**Exercise**:
When you reach the line with "# Zn K-edge XANES of ZnAg (Cmmm), part 2 of 3" in the data below, begin printing lines exactly, and stop once the line with "### 5. Spectrum with XCH, Zn atom 2" has been printed.

**Data provided**:
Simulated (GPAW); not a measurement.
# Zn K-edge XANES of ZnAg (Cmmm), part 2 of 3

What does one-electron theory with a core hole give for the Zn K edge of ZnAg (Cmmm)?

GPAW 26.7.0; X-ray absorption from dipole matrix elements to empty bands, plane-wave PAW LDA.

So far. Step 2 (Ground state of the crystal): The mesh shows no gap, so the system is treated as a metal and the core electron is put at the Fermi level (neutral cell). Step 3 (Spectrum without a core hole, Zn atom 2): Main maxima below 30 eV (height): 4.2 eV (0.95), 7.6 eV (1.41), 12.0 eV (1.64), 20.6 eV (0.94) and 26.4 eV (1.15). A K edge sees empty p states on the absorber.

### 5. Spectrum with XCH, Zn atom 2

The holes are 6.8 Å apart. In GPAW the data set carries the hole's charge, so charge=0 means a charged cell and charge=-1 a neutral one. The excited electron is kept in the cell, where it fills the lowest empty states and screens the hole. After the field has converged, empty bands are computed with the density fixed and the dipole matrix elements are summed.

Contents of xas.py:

**Response**:
# Zn K-edge XANES of ZnAg (Cmmm), part 2 of 3

What does one-electron theory with a core hole give for the Zn K edge of ZnAg (Cmmm)?

GPAW 26.7.0; X-ray absorption from dipole matrix elements to empty bands, plane-wave PAW LDA.

So far. Step 2 (Ground state of the crystal): The mesh shows no gap, so the system is treated as a metal and the core electron is put at the Fermi level (neutral cell). Step 3 (Spectrum without a core hole, Zn atom 2): Main maxima below 30 eV (height): 4.2 eV (0.95), 7.6 eV (1.41), 12.0 eV (1.64), 20.6 eV (0.94) and 26.4 eV (1.15). A K edge sees empty p states on the absorber.

### 5. Spectrum with XCH, Zn atom 2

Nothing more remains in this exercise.